# Required action
Reproduce the entries below exactly, but only from the line containing "Theory: difference of" to the line containing "Answer: A semiconductor", inclusive.

# Entries supplied
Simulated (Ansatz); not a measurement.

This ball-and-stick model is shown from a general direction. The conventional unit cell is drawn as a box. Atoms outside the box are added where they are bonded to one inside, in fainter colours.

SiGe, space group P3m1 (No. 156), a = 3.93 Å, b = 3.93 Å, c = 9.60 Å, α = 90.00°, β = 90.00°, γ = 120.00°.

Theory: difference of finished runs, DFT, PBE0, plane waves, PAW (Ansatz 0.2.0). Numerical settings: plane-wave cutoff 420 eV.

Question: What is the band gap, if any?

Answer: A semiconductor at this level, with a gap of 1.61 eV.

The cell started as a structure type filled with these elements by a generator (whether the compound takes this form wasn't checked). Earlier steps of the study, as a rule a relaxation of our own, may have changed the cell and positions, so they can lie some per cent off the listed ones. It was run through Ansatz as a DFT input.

# Written response
Theory: difference of finished runs, DFT, PBE0, plane waves, PAW (Ansatz 0.2.0). Numerical settings: plane-wave cutoff 420 eV.

Question: What is the band gap, if any?

Answer: A semiconductor at this level, with a gap of 1.61 eV.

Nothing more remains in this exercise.